+++
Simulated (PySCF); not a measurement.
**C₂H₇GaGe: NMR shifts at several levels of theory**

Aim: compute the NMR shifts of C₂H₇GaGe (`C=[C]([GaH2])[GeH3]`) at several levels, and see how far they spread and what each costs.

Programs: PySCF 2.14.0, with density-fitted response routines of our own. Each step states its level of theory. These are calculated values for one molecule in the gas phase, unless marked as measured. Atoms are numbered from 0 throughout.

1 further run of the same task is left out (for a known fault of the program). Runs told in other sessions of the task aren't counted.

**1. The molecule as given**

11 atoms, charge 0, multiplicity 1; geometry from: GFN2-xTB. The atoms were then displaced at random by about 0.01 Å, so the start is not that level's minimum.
+++

The full data must appear again, retyped in every detail.

Simulated (PySCF); not a measurement.
**C₂H₇GaGe: NMR shifts at several levels of theory**

Aim: compute the NMR shifts of C₂H₇GaGe (`C=[C]([GaH2])[GeH3]`) at several levels, and see how far they spread and what each costs.

Programs: PySCF 2.14.0, with density-fitted response routines of our own. Each step states its level of theory. These are calculated values for one molecule in the gas phase, unless marked as measured. Atoms are numbered from 0 throughout.

1 further run of the same task is left out (for a known fault of the program). Runs told in other sessions of the task aren't counted.

**1. The molecule as given**

11 atoms, charge 0, multiplicity 1; geometry from: GFN2-xTB. The atoms were then displaced at random by about 0.01 Å, so the start is not that level's minimum.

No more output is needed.